Work instruction
Set down, exactly as written, every line from the top of the records below to the line containing "Alike in both", both ends included, and no others.

Information provided
= = =
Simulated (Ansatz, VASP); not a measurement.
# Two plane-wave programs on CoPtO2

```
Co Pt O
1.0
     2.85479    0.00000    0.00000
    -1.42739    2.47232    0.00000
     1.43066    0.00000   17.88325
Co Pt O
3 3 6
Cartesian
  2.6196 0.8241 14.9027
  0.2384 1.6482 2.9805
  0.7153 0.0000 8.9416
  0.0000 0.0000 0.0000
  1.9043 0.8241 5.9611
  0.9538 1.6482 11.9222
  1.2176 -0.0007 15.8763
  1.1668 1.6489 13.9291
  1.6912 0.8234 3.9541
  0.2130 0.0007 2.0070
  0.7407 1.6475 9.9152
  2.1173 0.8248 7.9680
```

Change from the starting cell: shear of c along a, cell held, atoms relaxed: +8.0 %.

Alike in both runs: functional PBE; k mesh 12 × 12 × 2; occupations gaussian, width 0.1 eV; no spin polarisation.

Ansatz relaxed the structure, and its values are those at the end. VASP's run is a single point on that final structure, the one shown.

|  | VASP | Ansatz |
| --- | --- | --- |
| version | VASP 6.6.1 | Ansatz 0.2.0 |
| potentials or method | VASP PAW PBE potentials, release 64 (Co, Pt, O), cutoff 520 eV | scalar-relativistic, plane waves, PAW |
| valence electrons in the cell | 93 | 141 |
= = =

Result
Simulated (Ansatz, VASP); not a measurement.
# Two plane-wave programs on CoPtO2

```
Co Pt O
1.0
     2.85479    0.00000    0.00000
    -1.42739    2.47232    0.00000
     1.43066    0.00000   17.88325
Co Pt O
3 3 6
Cartesian
  2.6196 0.8241 14.9027
  0.2384 1.6482 2.9805
  0.7153 0.0000 8.9416
  0.0000 0.0000 0.0000
  1.9043 0.8241 5.9611
  0.9538 1.6482 11.9222
  1.2176 -0.0007 15.8763
  1.1668 1.6489 13.9291
  1.6912 0.8234 3.9541
  0.2130 0.0007 2.0070
  0.7407 1.6475 9.9152
  2.1173 0.8248 7.9680
```

Change from the starting cell: shear of c along a, cell held, atoms relaxed: +8.0 %.

Alike in both runs: functional PBE; k mesh 12 × 12 × 2; occupations gaussian, width 0.1 eV; no spin polarisation.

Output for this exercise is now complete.